Task item –
Repeat the records below line by line, exactly, finishing on the line that contains "2.80 | -0.022 |".

Source data –
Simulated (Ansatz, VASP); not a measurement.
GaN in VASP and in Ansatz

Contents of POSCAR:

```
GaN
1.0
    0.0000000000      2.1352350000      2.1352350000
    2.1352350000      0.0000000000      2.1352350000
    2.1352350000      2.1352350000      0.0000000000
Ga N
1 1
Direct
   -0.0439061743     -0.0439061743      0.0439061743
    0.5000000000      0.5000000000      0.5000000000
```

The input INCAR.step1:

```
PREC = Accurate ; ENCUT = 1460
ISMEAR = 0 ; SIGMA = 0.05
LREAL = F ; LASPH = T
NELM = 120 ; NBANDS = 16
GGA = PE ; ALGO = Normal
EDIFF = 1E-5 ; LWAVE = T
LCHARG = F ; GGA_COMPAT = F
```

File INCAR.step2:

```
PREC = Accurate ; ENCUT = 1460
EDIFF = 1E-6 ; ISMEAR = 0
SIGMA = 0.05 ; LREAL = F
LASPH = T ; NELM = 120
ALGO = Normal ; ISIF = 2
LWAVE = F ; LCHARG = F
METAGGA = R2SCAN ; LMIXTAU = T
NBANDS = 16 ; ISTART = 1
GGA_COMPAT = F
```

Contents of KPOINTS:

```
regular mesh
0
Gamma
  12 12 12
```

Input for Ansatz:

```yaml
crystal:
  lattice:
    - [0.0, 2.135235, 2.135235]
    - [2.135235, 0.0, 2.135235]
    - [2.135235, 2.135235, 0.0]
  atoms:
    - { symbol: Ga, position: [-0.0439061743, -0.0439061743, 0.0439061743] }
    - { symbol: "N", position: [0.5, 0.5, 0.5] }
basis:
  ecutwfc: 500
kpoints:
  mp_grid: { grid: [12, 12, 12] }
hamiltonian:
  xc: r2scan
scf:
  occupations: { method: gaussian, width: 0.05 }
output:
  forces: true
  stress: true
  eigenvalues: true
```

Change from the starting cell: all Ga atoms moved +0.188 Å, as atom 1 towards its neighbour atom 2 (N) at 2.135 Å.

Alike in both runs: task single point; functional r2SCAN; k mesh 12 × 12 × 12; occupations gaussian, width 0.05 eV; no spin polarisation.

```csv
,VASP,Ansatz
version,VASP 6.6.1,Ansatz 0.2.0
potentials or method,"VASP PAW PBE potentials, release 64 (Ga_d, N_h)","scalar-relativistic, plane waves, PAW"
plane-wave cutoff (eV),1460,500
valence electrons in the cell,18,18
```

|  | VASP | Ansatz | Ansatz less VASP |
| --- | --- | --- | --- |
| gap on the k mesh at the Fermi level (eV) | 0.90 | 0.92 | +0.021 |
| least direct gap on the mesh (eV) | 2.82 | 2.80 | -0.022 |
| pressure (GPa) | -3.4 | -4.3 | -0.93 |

Written solution –
Simulated (Ansatz, VASP); not a measurement.
GaN in VASP and in Ansatz

Contents of POSCAR:

```
GaN
1.0
    0.0000000000      2.1352350000      2.1352350000
    2.1352350000      0.0000000000      2.1352350000
    2.1352350000      2.1352350000      0.0000000000
Ga N
1 1
Direct
   -0.0439061743     -0.0439061743      0.0439061743
    0.5000000000      0.5000000000      0.5000000000
```

The input INCAR.step1:

```
PREC = Accurate ; ENCUT = 1460
ISMEAR = 0 ; SIGMA = 0.05
LREAL = F ; LASPH = T
NELM = 120 ; NBANDS = 16
GGA = PE ; ALGO = Normal
EDIFF = 1E-5 ; LWAVE = T
LCHARG = F ; GGA_COMPAT = F
```

File INCAR.step2:

```
PREC = Accurate ; ENCUT = 1460
EDIFF = 1E-6 ; ISMEAR = 0
SIGMA = 0.05 ; LREAL = F
LASPH = T ; NELM = 120
ALGO = Normal ; ISIF = 2
LWAVE = F ; LCHARG = F
METAGGA = R2SCAN ; LMIXTAU = T
NBANDS = 16 ; ISTART = 1
GGA_COMPAT = F
```

Contents of KPOINTS:

```
regular mesh
0
Gamma
  12 12 12
```

Input for Ansatz:

```yaml
crystal:
  lattice:
    - [0.0, 2.135235, 2.135235]
    - [2.135235, 0.0, 2.135235]
    - [2.135235, 2.135235, 0.0]
  atoms:
    - { symbol: Ga, position: [-0.0439061743, -0.0439061743, 0.0439061743] }
    - { symbol: "N", position: [0.5, 0.5, 0.5] }
basis:
  ecutwfc: 500
kpoints:
  mp_grid: { grid: [12, 12, 12] }
hamiltonian:
  xc: r2scan
scf:
  occupations: { method: gaussian, width: 0.05 }
output:
  forces: true
  stress: true
  eigenvalues: true
```

Change from the starting cell: all Ga atoms moved +0.188 Å, as atom 1 towards its neighbour atom 2 (N) at 2.135 Å.

Alike in both runs: task single point; functional r2SCAN; k mesh 12 × 12 × 12; occupations gaussian, width 0.05 eV; no spin polarisation.

```csv
,VASP,Ansatz
version,VASP 6.6.1,Ansatz 0.2.0
potentials or method,"VASP PAW PBE potentials, release 64 (Ga_d, N_h)","scalar-relativistic, plane waves, PAW"
plane-wave cutoff (eV),1460,500
valence electrons in the cell,18,18
```

|  | VASP | Ansatz | Ansatz less VASP |
| --- | --- | --- | --- |
| gap on the k mesh at the Fermi level (eV) | 0.90 | 0.92 | +0.021 |
| least direct gap on the mesh (eV) | 2.82 | 2.80 | -0.022 |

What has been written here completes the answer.